WORK ITEM
All of the data is to be set down again without alteration.

INFORMATION SHOWN
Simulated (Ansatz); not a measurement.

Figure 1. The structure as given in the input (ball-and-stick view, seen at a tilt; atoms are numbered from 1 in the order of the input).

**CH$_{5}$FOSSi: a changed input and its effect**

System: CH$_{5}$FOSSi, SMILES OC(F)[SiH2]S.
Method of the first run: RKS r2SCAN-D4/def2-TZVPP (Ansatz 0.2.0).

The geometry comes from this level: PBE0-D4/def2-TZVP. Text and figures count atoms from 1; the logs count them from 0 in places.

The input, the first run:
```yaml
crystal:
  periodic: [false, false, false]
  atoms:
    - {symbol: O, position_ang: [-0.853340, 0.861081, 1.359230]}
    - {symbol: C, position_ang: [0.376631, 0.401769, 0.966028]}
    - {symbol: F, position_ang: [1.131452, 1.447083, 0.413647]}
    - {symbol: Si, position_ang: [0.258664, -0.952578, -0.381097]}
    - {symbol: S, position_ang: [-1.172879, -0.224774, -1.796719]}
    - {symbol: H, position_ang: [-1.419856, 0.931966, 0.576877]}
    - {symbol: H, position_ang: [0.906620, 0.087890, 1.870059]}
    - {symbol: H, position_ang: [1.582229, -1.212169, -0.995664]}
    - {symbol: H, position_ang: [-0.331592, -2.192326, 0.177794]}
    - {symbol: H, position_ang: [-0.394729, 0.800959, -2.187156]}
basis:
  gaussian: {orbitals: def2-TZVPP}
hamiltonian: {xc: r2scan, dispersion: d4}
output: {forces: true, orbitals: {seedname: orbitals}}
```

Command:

PROBLEM SOLUTION
Simulated (Ansatz); not a measurement.

Figure 1. The structure as given in the input (ball-and-stick view, seen at a tilt; atoms are numbered from 1 in the order of the input).

**CH$_{5}$FOSSi: a changed input and its effect**

System: CH$_{5}$FOSSi, SMILES OC(F)[SiH2]S.
Method of the first run: RKS r2SCAN-D4/def2-TZVPP (Ansatz 0.2.0).

The geometry comes from this level: PBE0-D4/def2-TZVP. Text and figures count atoms from 1; the logs count them from 0 in places.

The input, the first run:
```yaml
crystal:
  periodic: [false, false, false]
  atoms:
    - {symbol: O, position_ang: [-0.853340, 0.861081, 1.359230]}
    - {symbol: C, position_ang: [0.376631, 0.401769, 0.966028]}
    - {symbol: F, position_ang: [1.131452, 1.447083, 0.413647]}
    - {symbol: Si, position_ang: [0.258664, -0.952578, -0.381097]}
    - {symbol: S, position_ang: [-1.172879, -0.224774, -1.796719]}
    - {symbol: H, position_ang: [-1.419856, 0.931966, 0.576877]}
    - {symbol: H, position_ang: [0.906620, 0.087890, 1.870059]}
    - {symbol: H, position_ang: [1.582229, -1.212169, -0.995664]}
    - {symbol: H, position_ang: [-0.331592, -2.192326, 0.177794]}
    - {symbol: H, position_ang: [-0.394729, 0.800959, -2.187156]}
basis:
  gaussian: {orbitals: def2-TZVPP}
hamiltonian: {xc: r2scan, dispersion: d4}
output: {forces: true, orbitals: {seedname: orbitals}}
```

Command:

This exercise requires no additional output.